## Exercise
Emit an exact copy of the lines running from the start of the records to the line containing "D) Li3N, P6/mmm (191)", both included.

## Supplied material
· · · · · · ·

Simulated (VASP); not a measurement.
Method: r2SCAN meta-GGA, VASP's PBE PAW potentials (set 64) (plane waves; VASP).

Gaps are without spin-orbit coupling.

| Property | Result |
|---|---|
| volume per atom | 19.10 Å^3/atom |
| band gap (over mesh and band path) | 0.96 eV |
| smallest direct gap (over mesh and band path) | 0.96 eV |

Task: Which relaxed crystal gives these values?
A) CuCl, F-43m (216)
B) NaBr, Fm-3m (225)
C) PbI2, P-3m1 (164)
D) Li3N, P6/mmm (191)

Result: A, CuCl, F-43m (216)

· · · · · · ·

## Expected answer
Simulated (VASP); not a measurement.
Method: r2SCAN meta-GGA, VASP's PBE PAW potentials (set 64) (plane waves; VASP).

Gaps are without spin-orbit coupling.

| Property | Result |
|---|---|
| volume per atom | 19.10 Å^3/atom |
| band gap (over mesh and band path) | 0.96 eV |
| smallest direct gap (over mesh and band path) | 0.96 eV |

Task: Which relaxed crystal gives these values?
A) CuCl, F-43m (216)
B) NaBr, Fm-3m (225)
C) PbI2, P-3m1 (164)
D) Li3N, P6/mmm (191)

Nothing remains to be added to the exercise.